......

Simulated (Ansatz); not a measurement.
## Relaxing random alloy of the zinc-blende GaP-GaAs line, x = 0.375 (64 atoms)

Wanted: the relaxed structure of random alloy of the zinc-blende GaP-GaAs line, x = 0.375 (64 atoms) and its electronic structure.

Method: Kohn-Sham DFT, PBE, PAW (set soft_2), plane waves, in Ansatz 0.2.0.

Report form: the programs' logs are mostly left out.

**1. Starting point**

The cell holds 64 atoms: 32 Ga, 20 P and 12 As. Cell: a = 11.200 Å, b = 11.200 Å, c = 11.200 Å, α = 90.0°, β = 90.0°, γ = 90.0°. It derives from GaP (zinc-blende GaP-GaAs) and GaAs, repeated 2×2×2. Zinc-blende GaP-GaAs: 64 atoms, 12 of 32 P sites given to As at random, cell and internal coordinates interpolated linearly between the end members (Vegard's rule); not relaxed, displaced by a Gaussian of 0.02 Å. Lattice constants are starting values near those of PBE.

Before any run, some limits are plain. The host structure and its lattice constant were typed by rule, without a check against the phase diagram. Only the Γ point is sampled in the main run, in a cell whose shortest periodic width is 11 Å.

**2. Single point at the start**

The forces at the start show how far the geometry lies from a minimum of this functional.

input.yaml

......

ACTIVITY
Above are the entries; repeat their lines exactly, from the first through the one that contains "The forces at".

TASK ANSWER
Simulated (Ansatz); not a measurement.
## Relaxing random alloy of the zinc-blende GaP-GaAs line, x = 0.375 (64 atoms)

Wanted: the relaxed structure of random alloy of the zinc-blende GaP-GaAs line, x = 0.375 (64 atoms) and its electronic structure.

Method: Kohn-Sham DFT, PBE, PAW (set soft_2), plane waves, in Ansatz 0.2.0.

Report form: the programs' logs are mostly left out.

**1. Starting point**

The cell holds 64 atoms: 32 Ga, 20 P and 12 As. Cell: a = 11.200 Å, b = 11.200 Å, c = 11.200 Å, α = 90.0°, β = 90.0°, γ = 90.0°. It derives from GaP (zinc-blende GaP-GaAs) and GaAs, repeated 2×2×2. Zinc-blende GaP-GaAs: 64 atoms, 12 of 32 P sites given to As at random, cell and internal coordinates interpolated linearly between the end members (Vegard's rule); not relaxed, displaced by a Gaussian of 0.02 Å. Lattice constants are starting values near those of PBE.

Before any run, some limits are plain. The host structure and its lattice constant were typed by rule, without a check against the phase diagram. Only the Γ point is sampled in the main run, in a cell whose shortest periodic width is 11 Å.

**2. Single point at the start**

The forces at the start show how far the geometry lies from a minimum of this functional.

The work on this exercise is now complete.